- [MATERIAL SUPPLIED]
****************

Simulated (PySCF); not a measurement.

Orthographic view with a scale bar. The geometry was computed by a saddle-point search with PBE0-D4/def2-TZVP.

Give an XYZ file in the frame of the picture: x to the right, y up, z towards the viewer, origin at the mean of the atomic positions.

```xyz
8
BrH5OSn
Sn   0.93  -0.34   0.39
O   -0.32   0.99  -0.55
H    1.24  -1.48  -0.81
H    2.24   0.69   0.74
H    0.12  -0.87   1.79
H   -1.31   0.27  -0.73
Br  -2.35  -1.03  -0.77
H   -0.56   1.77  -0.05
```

****************

- [ASSIGNED TASK] Return all of the entries word for word.

- [ANSWER AREA]
Simulated (PySCF); not a measurement.

Orthographic view with a scale bar. The geometry was computed by a saddle-point search with PBE0-D4/def2-TZVP.

Give an XYZ file in the frame of the picture: x to the right, y up, z towards the viewer, origin at the mean of the atomic positions.

```xyz
8
BrH5OSn
Sn   0.93  -0.34   0.39
O   -0.32   0.99  -0.55
H    1.24  -1.48  -0.81
H    2.24   0.69   0.74
H    0.12  -0.87   1.79
H   -1.31   0.27  -0.73
Br  -2.35  -1.03  -0.77
H   -0.56   1.77  -0.05
```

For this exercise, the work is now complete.